____________________
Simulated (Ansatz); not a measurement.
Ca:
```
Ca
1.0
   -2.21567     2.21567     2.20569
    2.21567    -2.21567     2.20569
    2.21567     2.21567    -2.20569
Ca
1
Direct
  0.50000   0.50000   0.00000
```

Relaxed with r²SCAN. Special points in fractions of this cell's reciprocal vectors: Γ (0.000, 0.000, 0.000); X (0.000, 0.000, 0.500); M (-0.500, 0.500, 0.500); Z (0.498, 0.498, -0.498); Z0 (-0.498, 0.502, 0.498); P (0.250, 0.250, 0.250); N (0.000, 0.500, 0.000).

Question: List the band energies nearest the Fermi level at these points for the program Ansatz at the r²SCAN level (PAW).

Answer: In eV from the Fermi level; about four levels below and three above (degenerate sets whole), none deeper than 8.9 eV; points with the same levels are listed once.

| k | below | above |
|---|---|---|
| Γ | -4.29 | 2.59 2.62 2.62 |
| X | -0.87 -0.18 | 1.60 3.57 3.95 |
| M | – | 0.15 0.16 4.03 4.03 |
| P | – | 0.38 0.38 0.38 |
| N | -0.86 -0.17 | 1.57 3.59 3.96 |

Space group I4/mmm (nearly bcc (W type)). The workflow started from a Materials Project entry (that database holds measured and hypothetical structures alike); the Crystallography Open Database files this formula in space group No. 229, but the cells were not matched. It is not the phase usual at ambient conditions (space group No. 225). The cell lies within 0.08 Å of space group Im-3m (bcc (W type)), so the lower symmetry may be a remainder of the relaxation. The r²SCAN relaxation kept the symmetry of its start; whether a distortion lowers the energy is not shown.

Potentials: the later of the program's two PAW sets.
____________________

**WORK ORDER:**
Beginning with the line holding "2.62 2.62 |" and ending with the line holding "Space group I4/mmm", write out the stretch of material above exactly; add no further lines.

**TASK RESPONSE:**
| Γ | -4.29 | 2.59 2.62 2.62 |
| X | -0.87 -0.18 | 1.60 3.57 3.95 |
| M | – | 0.15 0.16 4.03 4.03 |
| P | – | 0.38 0.38 0.38 |
| N | -0.86 -0.17 | 1.57 3.59 3.96 |

Space group I4/mmm (nearly bcc (W type)). The workflow started from a Materials Project entry (that database holds measured and hypothetical structures alike); the Crystallography Open Database files this formula in space group No. 229, but the cells were not matched. It is not the phase usual at ambient conditions (space group No. 225). The cell lies within 0.08 Å of space group Im-3m (bcc (W type)), so the lower symmetry may be a remainder of the relaxation. The r²SCAN relaxation kept the symmetry of its start; whether a distortion lowers the energy is not shown.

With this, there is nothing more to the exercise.